- Required action -
Each line of the material beneath should be duplicated exactly.

- Record extracts -
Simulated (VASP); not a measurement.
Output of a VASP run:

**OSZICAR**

- Exercise solution -
Simulated (VASP); not a measurement.
Output of a VASP run:

**OSZICAR**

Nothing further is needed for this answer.